─── Stored data

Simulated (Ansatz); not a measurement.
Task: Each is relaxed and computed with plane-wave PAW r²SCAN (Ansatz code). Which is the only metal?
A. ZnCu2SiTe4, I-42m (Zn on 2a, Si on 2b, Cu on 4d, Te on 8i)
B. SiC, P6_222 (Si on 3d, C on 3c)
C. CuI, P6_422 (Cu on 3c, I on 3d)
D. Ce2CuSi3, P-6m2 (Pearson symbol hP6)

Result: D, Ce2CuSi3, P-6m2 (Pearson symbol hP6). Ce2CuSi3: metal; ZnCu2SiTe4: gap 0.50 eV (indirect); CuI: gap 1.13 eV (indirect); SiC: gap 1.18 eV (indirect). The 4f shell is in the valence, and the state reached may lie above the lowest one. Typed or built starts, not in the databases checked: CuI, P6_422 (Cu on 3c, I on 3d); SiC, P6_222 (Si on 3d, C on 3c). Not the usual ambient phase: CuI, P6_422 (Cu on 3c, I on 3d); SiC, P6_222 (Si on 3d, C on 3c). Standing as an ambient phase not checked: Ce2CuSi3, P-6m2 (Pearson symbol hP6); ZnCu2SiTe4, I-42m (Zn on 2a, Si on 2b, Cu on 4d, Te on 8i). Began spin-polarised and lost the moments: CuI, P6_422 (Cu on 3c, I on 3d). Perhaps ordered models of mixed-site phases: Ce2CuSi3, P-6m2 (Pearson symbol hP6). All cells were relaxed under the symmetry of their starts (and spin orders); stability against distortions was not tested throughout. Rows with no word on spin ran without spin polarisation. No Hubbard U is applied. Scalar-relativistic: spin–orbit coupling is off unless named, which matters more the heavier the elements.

──────

### Work order
Transcribe exactly, and only, the lines from the opening line of the records through the line containing "D. Ce2CuSi3, P-6m2 (Pearson symbol hP6)".

### Result
Simulated (Ansatz); not a measurement.
Task: Each is relaxed and computed with plane-wave PAW r²SCAN (Ansatz code). Which is the only metal?
A. ZnCu2SiTe4, I-42m (Zn on 2a, Si on 2b, Cu on 4d, Te on 8i)
B. SiC, P6_222 (Si on 3d, C on 3c)
C. CuI, P6_422 (Cu on 3c, I on 3d)
D. Ce2CuSi3, P-6m2 (Pearson symbol hP6)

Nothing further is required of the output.